[Provided records]
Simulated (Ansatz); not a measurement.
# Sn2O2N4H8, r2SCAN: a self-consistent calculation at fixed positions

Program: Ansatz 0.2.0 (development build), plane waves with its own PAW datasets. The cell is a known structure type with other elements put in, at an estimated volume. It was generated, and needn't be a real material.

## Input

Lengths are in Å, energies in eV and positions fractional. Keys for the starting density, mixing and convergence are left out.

[Work task] Write the records out once more, exactly as shown.

[Response area]
Simulated (Ansatz); not a measurement.
# Sn2O2N4H8, r2SCAN: a self-consistent calculation at fixed positions

Program: Ansatz 0.2.0 (development build), plane waves with its own PAW datasets. The cell is a known structure type with other elements put in, at an estimated volume. It was generated, and needn't be a real material.

## Input

Lengths are in Å, energies in eV and positions fractional. Keys for the starting density, mixing and convergence are left out.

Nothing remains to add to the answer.